-*-

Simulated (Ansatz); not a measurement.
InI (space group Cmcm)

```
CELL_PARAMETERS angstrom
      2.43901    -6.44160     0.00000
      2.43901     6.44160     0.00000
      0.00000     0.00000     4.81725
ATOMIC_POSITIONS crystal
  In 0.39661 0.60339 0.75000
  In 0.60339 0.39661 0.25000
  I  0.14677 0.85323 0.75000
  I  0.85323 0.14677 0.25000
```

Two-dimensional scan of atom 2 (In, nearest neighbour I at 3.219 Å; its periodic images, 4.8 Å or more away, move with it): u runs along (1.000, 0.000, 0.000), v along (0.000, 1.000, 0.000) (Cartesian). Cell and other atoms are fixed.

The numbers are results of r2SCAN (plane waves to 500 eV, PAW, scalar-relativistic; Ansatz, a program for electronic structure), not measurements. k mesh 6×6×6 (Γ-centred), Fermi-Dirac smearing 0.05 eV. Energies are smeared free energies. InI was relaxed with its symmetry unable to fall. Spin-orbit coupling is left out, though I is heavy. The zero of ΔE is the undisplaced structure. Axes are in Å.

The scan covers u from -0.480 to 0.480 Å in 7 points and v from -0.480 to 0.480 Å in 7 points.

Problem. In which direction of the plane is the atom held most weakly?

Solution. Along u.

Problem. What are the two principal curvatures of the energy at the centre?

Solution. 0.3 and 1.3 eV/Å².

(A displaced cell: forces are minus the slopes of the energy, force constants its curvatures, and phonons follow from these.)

-*-

#### REQUIREMENT
Which lines should be output? Exactly those from the first line of the data through the line containing "Solution. 0.3 and 1.3 eV/Å².", inclusive.

#### YOUR RESPONSE
Simulated (Ansatz); not a measurement.
InI (space group Cmcm)

```
CELL_PARAMETERS angstrom
      2.43901    -6.44160     0.00000
      2.43901     6.44160     0.00000
      0.00000     0.00000     4.81725
ATOMIC_POSITIONS crystal
  In 0.39661 0.60339 0.75000
  In 0.60339 0.39661 0.25000
  I  0.14677 0.85323 0.75000
  I  0.85323 0.14677 0.25000
```

Two-dimensional scan of atom 2 (In, nearest neighbour I at 3.219 Å; its periodic images, 4.8 Å or more away, move with it): u runs along (1.000, 0.000, 0.000), v along (0.000, 1.000, 0.000) (Cartesian). Cell and other atoms are fixed.

The numbers are results of r2SCAN (plane waves to 500 eV, PAW, scalar-relativistic; Ansatz, a program for electronic structure), not measurements. k mesh 6×6×6 (Γ-centred), Fermi-Dirac smearing 0.05 eV. Energies are smeared free energies. InI was relaxed with its symmetry unable to fall. Spin-orbit coupling is left out, though I is heavy. The zero of ΔE is the undisplaced structure. Axes are in Å.

The scan covers u from -0.480 to 0.480 Å in 7 points and v from -0.480 to 0.480 Å in 7 points.

Problem. In which direction of the plane is the atom held most weakly?

Solution. Along u.

Problem. What are the two principal curvatures of the energy at the centre?

Solution. 0.3 and 1.3 eV/Å².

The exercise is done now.